## Material supplied
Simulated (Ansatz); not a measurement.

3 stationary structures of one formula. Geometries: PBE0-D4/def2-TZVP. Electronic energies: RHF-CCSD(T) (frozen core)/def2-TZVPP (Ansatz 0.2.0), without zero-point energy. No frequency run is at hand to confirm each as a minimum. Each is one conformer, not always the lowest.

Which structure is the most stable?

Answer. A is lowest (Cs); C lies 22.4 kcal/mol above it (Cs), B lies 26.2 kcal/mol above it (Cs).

## Required action
What is needed is an exact repetition of the lines from the first line of the records through the line containing "Which structure is the most stable?", both ends included, and nothing more.

## Worked solution
Simulated (Ansatz); not a measurement.

3 stationary structures of one formula. Geometries: PBE0-D4/def2-TZVP. Electronic energies: RHF-CCSD(T) (frozen core)/def2-TZVPP (Ansatz 0.2.0), without zero-point energy. No frequency run is at hand to confirm each as a minimum. Each is one conformer, not always the lowest.

Which structure is the most stable?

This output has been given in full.